- - -

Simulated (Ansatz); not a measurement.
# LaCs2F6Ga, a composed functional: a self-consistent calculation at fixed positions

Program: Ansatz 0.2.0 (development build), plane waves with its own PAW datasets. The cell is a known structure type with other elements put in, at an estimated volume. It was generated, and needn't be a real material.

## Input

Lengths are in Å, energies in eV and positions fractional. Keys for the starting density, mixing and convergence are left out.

- - -

[Requirement]
What is needed is a faithful transcription of every entry.

[Exercise output]
Simulated (Ansatz); not a measurement.
# LaCs2F6Ga, a composed functional: a self-consistent calculation at fixed positions

Program: Ansatz 0.2.0 (development build), plane waves with its own PAW datasets. The cell is a known structure type with other elements put in, at an estimated volume. It was generated, and needn't be a real material.

## Input

Lengths are in Å, energies in eV and positions fractional. Keys for the starting density, mixing and convergence are left out.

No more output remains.